•••
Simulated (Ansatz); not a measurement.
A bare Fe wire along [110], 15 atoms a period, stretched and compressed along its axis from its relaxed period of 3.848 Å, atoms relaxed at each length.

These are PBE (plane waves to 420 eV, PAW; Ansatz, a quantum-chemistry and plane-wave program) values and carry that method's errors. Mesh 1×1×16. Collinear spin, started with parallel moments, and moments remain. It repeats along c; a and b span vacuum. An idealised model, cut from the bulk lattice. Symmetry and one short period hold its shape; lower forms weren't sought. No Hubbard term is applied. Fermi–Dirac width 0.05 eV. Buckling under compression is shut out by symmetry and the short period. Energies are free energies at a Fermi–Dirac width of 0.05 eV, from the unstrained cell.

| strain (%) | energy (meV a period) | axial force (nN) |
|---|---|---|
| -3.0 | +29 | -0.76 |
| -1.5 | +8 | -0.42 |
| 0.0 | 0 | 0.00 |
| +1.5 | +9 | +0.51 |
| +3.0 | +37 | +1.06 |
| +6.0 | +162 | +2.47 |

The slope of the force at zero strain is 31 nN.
•••

The full set of records above must be reproduced exactly in the reply.

Simulated (Ansatz); not a measurement.
A bare Fe wire along [110], 15 atoms a period, stretched and compressed along its axis from its relaxed period of 3.848 Å, atoms relaxed at each length.

These are PBE (plane waves to 420 eV, PAW; Ansatz, a quantum-chemistry and plane-wave program) values and carry that method's errors. Mesh 1×1×16. Collinear spin, started with parallel moments, and moments remain. It repeats along c; a and b span vacuum. An idealised model, cut from the bulk lattice. Symmetry and one short period hold its shape; lower forms weren't sought. No Hubbard term is applied. Fermi–Dirac width 0.05 eV. Buckling under compression is shut out by symmetry and the short period. Energies are free energies at a Fermi–Dirac width of 0.05 eV, from the unstrained cell.

| strain (%) | energy (meV a period) | axial force (nN) |
|---|---|---|
| -3.0 | +29 | -0.76 |
| -1.5 | +8 | -0.42 |
| 0.0 | 0 | 0.00 |
| +1.5 | +9 | +0.51 |
| +3.0 | +37 | +1.06 |
| +6.0 | +162 | +2.47 |

The slope of the force at zero strain is 31 nN.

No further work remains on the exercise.